===== Data listing
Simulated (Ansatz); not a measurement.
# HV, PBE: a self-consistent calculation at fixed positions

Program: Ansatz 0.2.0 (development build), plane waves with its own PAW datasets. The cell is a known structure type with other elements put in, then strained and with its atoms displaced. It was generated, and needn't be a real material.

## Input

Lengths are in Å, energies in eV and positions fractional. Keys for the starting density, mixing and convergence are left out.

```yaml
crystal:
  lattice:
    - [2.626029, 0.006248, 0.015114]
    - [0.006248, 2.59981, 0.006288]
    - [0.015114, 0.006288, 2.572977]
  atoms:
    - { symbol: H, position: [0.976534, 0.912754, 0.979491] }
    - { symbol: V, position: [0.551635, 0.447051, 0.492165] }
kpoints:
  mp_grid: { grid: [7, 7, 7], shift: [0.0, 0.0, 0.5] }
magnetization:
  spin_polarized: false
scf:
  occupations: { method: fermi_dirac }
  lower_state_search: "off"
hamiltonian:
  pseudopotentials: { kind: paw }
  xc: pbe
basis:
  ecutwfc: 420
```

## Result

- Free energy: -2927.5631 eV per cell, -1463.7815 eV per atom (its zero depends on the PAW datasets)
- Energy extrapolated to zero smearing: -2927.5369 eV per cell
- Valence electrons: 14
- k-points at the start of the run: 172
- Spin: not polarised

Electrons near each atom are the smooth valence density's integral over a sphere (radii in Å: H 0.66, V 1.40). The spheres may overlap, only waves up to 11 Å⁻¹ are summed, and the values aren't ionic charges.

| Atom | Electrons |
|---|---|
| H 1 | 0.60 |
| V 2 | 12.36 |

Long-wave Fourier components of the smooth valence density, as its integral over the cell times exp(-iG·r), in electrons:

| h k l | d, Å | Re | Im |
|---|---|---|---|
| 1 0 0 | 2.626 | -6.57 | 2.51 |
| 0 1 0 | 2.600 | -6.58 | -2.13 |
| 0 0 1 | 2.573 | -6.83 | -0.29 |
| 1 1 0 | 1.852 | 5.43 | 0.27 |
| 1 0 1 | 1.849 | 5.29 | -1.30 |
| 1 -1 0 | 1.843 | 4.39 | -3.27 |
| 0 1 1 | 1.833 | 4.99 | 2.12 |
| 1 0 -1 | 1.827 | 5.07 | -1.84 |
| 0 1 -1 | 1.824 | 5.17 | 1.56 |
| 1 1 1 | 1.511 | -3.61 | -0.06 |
==========

## Work request
An exact copy of the lines above, from the one containing "Electrons near each" down to the one containing "5.17 | 1.56 |" and including both, is the whole answer; retype it and nothing else.

## Task result
Electrons near each atom are the smooth valence density's integral over a sphere (radii in Å: H 0.66, V 1.40). The spheres may overlap, only waves up to 11 Å⁻¹ are summed, and the values aren't ionic charges.

| Atom | Electrons |
|---|---|
| H 1 | 0.60 |
| V 2 | 12.36 |

Long-wave Fourier components of the smooth valence density, as its integral over the cell times exp(-iG·r), in electrons:

| h k l | d, Å | Re | Im |
|---|---|---|---|
| 1 0 0 | 2.626 | -6.57 | 2.51 |
| 0 1 0 | 2.600 | -6.58 | -2.13 |
| 0 0 1 | 2.573 | -6.83 | -0.29 |
| 1 1 0 | 1.852 | 5.43 | 0.27 |
| 1 0 1 | 1.849 | 5.29 | -1.30 |
| 1 -1 0 | 1.843 | 4.39 | -3.27 |
| 0 1 1 | 1.833 | 4.99 | 2.12 |
| 1 0 -1 | 1.827 | 5.07 | -1.84 |
| 0 1 -1 | 1.824 | 5.17 | 1.56 |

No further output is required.